#### RECORDED INFORMATION ####
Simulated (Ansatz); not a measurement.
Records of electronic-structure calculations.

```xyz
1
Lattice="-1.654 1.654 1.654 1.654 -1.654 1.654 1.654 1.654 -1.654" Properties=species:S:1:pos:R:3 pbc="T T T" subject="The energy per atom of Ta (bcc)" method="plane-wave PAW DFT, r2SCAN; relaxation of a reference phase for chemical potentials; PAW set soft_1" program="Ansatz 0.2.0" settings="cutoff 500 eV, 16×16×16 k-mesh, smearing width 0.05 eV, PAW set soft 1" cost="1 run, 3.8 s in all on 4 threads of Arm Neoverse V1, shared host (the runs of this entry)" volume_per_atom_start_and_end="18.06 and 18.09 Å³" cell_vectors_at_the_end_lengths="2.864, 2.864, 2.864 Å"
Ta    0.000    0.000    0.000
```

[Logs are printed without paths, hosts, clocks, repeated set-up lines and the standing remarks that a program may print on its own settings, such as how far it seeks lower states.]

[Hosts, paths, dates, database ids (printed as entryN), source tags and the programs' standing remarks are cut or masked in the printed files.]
####

### EXERCISE
From the records above, retype only the lines starting at the line that contains "Records of electronic-structure calculations." and ending at the line that contains "[Logs are printed", both included.

### WRITTEN SOLUTION
Records of electronic-structure calculations.

```xyz
1
Lattice="-1.654 1.654 1.654 1.654 -1.654 1.654 1.654 1.654 -1.654" Properties=species:S:1:pos:R:3 pbc="T T T" subject="The energy per atom of Ta (bcc)" method="plane-wave PAW DFT, r2SCAN; relaxation of a reference phase for chemical potentials; PAW set soft_1" program="Ansatz 0.2.0" settings="cutoff 500 eV, 16×16×16 k-mesh, smearing width 0.05 eV, PAW set soft 1" cost="1 run, 3.8 s in all on 4 threads of Arm Neoverse V1, shared host (the runs of this entry)" volume_per_atom_start_and_end="18.06 and 18.09 Å³" cell_vectors_at_the_end_lengths="2.864, 2.864, 2.864 Å"
Ta    0.000    0.000    0.000
```

[Logs are printed without paths, hosts, clocks, repeated set-up lines and the standing remarks that a program may print on its own settings, such as how far it seeks lower states.]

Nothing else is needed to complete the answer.